= = = =
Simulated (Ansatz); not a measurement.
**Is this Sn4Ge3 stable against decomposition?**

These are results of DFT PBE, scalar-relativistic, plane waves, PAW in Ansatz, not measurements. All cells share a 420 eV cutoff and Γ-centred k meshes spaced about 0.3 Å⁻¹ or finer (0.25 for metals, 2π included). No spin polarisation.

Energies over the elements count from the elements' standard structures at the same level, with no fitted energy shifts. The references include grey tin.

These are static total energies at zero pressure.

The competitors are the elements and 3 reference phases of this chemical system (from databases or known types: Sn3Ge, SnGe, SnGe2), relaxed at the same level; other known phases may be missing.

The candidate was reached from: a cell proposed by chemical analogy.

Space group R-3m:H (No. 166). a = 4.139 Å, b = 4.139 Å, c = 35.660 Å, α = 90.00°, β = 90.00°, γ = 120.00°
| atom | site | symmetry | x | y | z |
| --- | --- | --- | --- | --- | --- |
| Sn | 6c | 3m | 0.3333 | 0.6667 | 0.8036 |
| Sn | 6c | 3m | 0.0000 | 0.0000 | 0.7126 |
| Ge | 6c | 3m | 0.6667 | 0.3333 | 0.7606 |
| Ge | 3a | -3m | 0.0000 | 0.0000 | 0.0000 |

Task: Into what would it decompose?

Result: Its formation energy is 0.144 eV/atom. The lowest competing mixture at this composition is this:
= = = =

> _Exercise_
Only the lines from the first one of the listing up to and including the line where "stable against decomposition?**" appears are wanted, reproduced exactly.

> _Reply_
Simulated (Ansatz); not a measurement.
**Is this Sn4Ge3 stable against decomposition?**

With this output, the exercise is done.